WORK ORDER: Where the line with "So far, conductance" appears below, start writing out lines exactly, and finish with the line with "The transmission is", which is included; write out nothing else.

PROVIDED RECORDS:
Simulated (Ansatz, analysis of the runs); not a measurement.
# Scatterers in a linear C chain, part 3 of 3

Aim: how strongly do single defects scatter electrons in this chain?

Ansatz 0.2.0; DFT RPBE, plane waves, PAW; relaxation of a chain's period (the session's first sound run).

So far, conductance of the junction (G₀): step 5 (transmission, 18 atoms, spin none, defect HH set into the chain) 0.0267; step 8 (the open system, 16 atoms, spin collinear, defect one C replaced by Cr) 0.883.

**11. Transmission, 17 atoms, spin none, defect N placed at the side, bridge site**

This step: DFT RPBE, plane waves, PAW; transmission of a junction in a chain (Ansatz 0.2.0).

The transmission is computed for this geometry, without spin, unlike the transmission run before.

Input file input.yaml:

ANSWER SECTION:
So far, conductance of the junction (G₀): step 5 (transmission, 18 atoms, spin none, defect HH set into the chain) 0.0267; step 8 (the open system, 16 atoms, spin collinear, defect one C replaced by Cr) 0.883.

**11. Transmission, 17 atoms, spin none, defect N placed at the side, bridge site**

This step: DFT RPBE, plane waves, PAW; transmission of a junction in a chain (Ansatz 0.2.0).

The transmission is computed for this geometry, without spin, unlike the transmission run before.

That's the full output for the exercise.